• **Assigned task**: All entries below are to be duplicated verbatim.

╔══
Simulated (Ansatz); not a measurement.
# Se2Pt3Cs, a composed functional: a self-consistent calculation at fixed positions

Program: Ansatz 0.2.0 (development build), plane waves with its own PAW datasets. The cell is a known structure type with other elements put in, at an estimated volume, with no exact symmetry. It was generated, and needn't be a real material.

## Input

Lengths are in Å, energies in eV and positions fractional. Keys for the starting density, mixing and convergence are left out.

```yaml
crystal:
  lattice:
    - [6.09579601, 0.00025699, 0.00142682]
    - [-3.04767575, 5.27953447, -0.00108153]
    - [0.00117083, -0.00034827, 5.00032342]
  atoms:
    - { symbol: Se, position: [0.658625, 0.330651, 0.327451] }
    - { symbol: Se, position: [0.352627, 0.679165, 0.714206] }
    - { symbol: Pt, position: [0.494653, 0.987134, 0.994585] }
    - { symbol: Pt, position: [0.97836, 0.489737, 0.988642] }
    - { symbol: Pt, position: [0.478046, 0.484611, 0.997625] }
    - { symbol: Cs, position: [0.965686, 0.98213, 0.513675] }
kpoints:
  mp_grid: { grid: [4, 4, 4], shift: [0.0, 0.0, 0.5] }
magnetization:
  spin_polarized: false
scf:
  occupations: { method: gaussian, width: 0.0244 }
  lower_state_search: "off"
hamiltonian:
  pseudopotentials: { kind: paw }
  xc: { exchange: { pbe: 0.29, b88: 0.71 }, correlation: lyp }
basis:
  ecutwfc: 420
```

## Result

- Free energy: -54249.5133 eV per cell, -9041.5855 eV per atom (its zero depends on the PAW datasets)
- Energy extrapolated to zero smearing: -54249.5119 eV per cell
╚══

• **Task solution**:
Simulated (Ansatz); not a measurement.
# Se2Pt3Cs, a composed functional: a self-consistent calculation at fixed positions

Program: Ansatz 0.2.0 (development build), plane waves with its own PAW datasets. The cell is a known structure type with other elements put in, at an estimated volume, with no exact symmetry. It was generated, and needn't be a real material.

## Input

Lengths are in Å, energies in eV and positions fractional. Keys for the starting density, mixing and convergence are left out.

```yaml
crystal:
  lattice:
    - [6.09579601, 0.00025699, 0.00142682]
    - [-3.04767575, 5.27953447, -0.00108153]
    - [0.00117083, -0.00034827, 5.00032342]
  atoms:
    - { symbol: Se, position: [0.658625, 0.330651, 0.327451] }
    - { symbol: Se, position: [0.352627, 0.679165, 0.714206] }
    - { symbol: Pt, position: [0.494653, 0.987134, 0.994585] }
    - { symbol: Pt, position: [0.97836, 0.489737, 0.988642] }
    - { symbol: Pt, position: [0.478046, 0.484611, 0.997625] }
    - { symbol: Cs, position: [0.965686, 0.98213, 0.513675] }
kpoints:
  mp_grid: { grid: [4, 4, 4], shift: [0.0, 0.0, 0.5] }
magnetization:
  spin_polarized: false
scf:
  occupations: { method: gaussian, width: 0.0244 }
  lower_state_search: "off"
hamiltonian:
  pseudopotentials: { kind: paw }
  xc: { exchange: { pbe: 0.29, b88: 0.71 }, correlation: lyp }
basis:
  ecutwfc: 420
```

## Result

- Free energy: -54249.5133 eV per cell, -9041.5855 eV per atom (its zero depends on the PAW datasets)
- Energy extrapolated to zero smearing: -54249.5119 eV per cell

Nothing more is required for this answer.